- SOURCE MATERIAL
┌────────

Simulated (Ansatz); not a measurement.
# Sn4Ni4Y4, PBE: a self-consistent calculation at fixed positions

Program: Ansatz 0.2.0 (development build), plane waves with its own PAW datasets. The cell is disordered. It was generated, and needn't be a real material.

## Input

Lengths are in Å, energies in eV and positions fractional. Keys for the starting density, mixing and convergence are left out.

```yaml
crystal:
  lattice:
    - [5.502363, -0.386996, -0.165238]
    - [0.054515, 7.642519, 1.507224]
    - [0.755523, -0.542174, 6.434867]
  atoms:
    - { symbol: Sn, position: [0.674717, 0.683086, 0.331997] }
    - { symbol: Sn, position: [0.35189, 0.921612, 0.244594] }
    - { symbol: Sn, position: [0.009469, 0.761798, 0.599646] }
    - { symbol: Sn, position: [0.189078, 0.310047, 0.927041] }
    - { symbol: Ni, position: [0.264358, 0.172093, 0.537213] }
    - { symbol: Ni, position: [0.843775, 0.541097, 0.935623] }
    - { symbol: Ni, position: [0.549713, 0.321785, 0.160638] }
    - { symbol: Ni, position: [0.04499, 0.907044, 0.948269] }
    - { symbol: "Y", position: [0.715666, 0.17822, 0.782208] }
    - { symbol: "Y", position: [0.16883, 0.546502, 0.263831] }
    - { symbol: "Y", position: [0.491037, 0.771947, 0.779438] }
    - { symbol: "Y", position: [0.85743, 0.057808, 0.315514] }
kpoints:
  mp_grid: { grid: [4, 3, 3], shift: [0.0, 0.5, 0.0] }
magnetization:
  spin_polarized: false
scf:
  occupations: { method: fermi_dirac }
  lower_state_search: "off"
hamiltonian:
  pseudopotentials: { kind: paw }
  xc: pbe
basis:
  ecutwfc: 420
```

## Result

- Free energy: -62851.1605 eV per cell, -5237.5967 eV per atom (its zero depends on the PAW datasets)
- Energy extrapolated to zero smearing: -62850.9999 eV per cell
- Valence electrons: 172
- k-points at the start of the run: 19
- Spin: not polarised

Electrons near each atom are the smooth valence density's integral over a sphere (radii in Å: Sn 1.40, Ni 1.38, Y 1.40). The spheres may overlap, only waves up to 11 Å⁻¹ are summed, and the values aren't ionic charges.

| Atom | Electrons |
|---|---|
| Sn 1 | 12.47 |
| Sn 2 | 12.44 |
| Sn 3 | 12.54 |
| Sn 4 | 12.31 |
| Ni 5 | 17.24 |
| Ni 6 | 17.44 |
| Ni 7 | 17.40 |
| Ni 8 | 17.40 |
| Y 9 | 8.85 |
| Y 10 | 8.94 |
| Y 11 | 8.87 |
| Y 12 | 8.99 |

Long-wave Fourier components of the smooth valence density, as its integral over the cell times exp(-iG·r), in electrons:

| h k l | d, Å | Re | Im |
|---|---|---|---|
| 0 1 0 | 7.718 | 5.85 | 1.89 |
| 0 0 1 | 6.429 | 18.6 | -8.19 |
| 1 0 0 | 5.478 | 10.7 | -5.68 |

└────────

Set down verbatim only the lines between the start of the data above and the line with "# Sn4Ni4Y4, PBE: a", both boundaries included.

- ANSWER AREA
Simulated (Ansatz); not a measurement.
# Sn4Ni4Y4, PBE: a self-consistent calculation at fixed positions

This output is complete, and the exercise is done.